** Opening Supplied records block **
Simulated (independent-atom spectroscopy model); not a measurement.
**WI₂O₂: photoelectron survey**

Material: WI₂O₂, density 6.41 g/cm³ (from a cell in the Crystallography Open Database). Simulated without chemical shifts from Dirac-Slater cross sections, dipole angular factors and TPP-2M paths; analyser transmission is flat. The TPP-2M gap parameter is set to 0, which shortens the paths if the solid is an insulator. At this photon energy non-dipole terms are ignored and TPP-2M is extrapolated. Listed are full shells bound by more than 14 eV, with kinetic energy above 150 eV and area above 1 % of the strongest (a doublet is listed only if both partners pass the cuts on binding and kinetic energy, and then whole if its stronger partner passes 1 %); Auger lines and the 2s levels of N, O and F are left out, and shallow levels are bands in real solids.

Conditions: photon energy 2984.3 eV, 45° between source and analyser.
** Closing Supplied records block **

■ Requirement ■
Print every record above exactly as written.

■ Task solution ■
Simulated (independent-atom spectroscopy model); not a measurement.
**WI₂O₂: photoelectron survey**

Material: WI₂O₂, density 6.41 g/cm³ (from a cell in the Crystallography Open Database). Simulated without chemical shifts from Dirac-Slater cross sections, dipole angular factors and TPP-2M paths; analyser transmission is flat. The TPP-2M gap parameter is set to 0, which shortens the paths if the solid is an insulator. At this photon energy non-dipole terms are ignored and TPP-2M is extrapolated. Listed are full shells bound by more than 14 eV, with kinetic energy above 150 eV and area above 1 % of the strongest (a doublet is listed only if both partners pass the cuts on binding and kinetic energy, and then whole if its stronger partner passes 1 %); Auger lines and the 2s levels of N, O and F are left out, and shallow levels are bands in real solids.

Conditions: photon energy 2984.3 eV, 45° between source and analyser.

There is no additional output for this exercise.